Input data —
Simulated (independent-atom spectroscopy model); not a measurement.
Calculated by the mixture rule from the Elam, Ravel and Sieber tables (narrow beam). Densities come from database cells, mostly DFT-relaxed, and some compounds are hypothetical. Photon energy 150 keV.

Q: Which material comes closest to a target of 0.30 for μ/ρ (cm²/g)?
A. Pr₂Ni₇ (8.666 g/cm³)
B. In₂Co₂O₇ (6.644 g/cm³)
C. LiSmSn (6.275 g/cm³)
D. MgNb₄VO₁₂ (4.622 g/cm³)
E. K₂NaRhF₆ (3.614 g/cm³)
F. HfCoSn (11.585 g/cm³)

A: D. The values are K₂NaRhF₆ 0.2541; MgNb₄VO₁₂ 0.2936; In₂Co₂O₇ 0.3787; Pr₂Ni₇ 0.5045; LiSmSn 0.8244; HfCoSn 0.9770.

Assignment — Retype all of the records so that every line matches the original exactly.

Exercise solution —
Simulated (independent-atom spectroscopy model); not a measurement.
Calculated by the mixture rule from the Elam, Ravel and Sieber tables (narrow beam). Densities come from database cells, mostly DFT-relaxed, and some compounds are hypothetical. Photon energy 150 keV.

Q: Which material comes closest to a target of 0.30 for μ/ρ (cm²/g)?
A. Pr₂Ni₇ (8.666 g/cm³)
B. In₂Co₂O₇ (6.644 g/cm³)
C. LiSmSn (6.275 g/cm³)
D. MgNb₄VO₁₂ (4.622 g/cm³)
E. K₂NaRhF₆ (3.614 g/cm³)
F. HfCoSn (11.585 g/cm³)

A: D. The values are K₂NaRhF₆ 0.2541; MgNb₄VO₁₂ 0.2936; In₂Co₂O₇ 0.3787; Pr₂Ni₇ 0.5045; LiSmSn 0.8244; HfCoSn 0.9770.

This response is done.